## Task item
Which lines run from the start of the data below to the line containing "Numbers of over"? Set them down exactly, with none added.

## Records supplied
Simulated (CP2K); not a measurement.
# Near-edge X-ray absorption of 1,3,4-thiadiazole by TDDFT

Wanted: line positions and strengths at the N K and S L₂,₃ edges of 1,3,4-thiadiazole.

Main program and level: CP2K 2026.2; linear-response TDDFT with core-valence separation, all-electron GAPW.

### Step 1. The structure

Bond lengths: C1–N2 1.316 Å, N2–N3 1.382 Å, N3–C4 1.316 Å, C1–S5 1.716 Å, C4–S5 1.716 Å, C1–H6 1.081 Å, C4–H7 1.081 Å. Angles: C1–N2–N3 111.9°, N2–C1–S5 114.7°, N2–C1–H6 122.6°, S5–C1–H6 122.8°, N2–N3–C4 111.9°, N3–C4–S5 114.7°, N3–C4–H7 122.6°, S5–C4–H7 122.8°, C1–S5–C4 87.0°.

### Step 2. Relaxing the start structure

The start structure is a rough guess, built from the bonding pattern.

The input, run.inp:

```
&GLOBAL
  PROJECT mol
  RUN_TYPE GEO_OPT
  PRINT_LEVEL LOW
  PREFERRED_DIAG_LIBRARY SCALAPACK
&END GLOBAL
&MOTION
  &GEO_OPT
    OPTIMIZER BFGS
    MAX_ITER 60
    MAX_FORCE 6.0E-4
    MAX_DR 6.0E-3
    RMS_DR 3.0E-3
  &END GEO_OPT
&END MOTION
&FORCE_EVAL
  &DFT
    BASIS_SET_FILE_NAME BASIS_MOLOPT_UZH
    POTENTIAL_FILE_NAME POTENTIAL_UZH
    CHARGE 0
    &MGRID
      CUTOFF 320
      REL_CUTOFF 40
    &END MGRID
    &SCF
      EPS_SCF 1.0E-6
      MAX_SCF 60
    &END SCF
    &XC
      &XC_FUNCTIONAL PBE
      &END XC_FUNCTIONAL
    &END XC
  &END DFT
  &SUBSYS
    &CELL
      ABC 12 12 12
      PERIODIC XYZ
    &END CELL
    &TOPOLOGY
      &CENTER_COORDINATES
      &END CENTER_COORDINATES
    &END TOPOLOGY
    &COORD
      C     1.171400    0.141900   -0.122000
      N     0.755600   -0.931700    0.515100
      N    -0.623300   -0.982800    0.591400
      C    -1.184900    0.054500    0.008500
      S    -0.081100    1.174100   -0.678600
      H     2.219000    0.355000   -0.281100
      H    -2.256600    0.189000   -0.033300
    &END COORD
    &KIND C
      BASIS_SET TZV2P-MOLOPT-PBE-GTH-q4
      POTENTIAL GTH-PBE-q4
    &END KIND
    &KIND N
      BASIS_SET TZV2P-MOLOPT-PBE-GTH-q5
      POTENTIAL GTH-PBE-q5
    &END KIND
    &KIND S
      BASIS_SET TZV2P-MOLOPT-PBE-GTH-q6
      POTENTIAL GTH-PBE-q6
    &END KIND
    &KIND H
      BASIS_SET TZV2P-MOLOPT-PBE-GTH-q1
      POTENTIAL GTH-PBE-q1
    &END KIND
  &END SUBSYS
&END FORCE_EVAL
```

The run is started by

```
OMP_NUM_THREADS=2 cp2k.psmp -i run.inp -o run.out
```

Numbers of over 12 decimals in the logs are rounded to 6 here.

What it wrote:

## Exercise result
Simulated (CP2K); not a measurement.
# Near-edge X-ray absorption of 1,3,4-thiadiazole by TDDFT

Wanted: line positions and strengths at the N K and S L₂,₃ edges of 1,3,4-thiadiazole.

Main program and level: CP2K 2026.2; linear-response TDDFT with core-valence separation, all-electron GAPW.

### Step 1. The structure

Bond lengths: C1–N2 1.316 Å, N2–N3 1.382 Å, N3–C4 1.316 Å, C1–S5 1.716 Å, C4–S5 1.716 Å, C1–H6 1.081 Å, C4–H7 1.081 Å. Angles: C1–N2–N3 111.9°, N2–C1–S5 114.7°, N2–C1–H6 122.6°, S5–C1–H6 122.8°, N2–N3–C4 111.9°, N3–C4–S5 114.7°, N3–C4–H7 122.6°, S5–C4–H7 122.8°, C1–S5–C4 87.0°.

### Step 2. Relaxing the start structure

The start structure is a rough guess, built from the bonding pattern.

The input, run.inp:

```
&GLOBAL
  PROJECT mol
  RUN_TYPE GEO_OPT
  PRINT_LEVEL LOW
  PREFERRED_DIAG_LIBRARY SCALAPACK
&END GLOBAL
&MOTION
  &GEO_OPT
    OPTIMIZER BFGS
    MAX_ITER 60
    MAX_FORCE 6.0E-4
    MAX_DR 6.0E-3
    RMS_DR 3.0E-3
  &END GEO_OPT
&END MOTION
&FORCE_EVAL
  &DFT
    BASIS_SET_FILE_NAME BASIS_MOLOPT_UZH
    POTENTIAL_FILE_NAME POTENTIAL_UZH
    CHARGE 0
    &MGRID
      CUTOFF 320
      REL_CUTOFF 40
    &END MGRID
    &SCF
      EPS_SCF 1.0E-6
      MAX_SCF 60
    &END SCF
    &XC
      &XC_FUNCTIONAL PBE
      &END XC_FUNCTIONAL
    &END XC
  &END DFT
  &SUBSYS
    &CELL
      ABC 12 12 12
      PERIODIC XYZ
    &END CELL
    &TOPOLOGY
      &CENTER_COORDINATES
      &END CENTER_COORDINATES
    &END TOPOLOGY
    &COORD
      C     1.171400    0.141900   -0.122000
      N     0.755600   -0.931700    0.515100
      N    -0.623300   -0.982800    0.591400
      C    -1.184900    0.054500    0.008500
      S    -0.081100    1.174100   -0.678600
      H     2.219000    0.355000   -0.281100
      H    -2.256600    0.189000   -0.033300
    &END COORD
    &KIND C
      BASIS_SET TZV2P-MOLOPT-PBE-GTH-q4
      POTENTIAL GTH-PBE-q4
    &END KIND
    &KIND N
      BASIS_SET TZV2P-MOLOPT-PBE-GTH-q5
      POTENTIAL GTH-PBE-q5
    &END KIND
    &KIND S
      BASIS_SET TZV2P-MOLOPT-PBE-GTH-q6
      POTENTIAL GTH-PBE-q6
    &END KIND
    &KIND H
      BASIS_SET TZV2P-MOLOPT-PBE-GTH-q1
      POTENTIAL GTH-PBE-q1
    &END KIND
  &END SUBSYS
&END FORCE_EVAL
```

The run is started by

```
OMP_NUM_THREADS=2 cp2k.psmp -i run.inp -o run.out
```

Numbers of over 12 decimals in the logs are rounded to 6 here.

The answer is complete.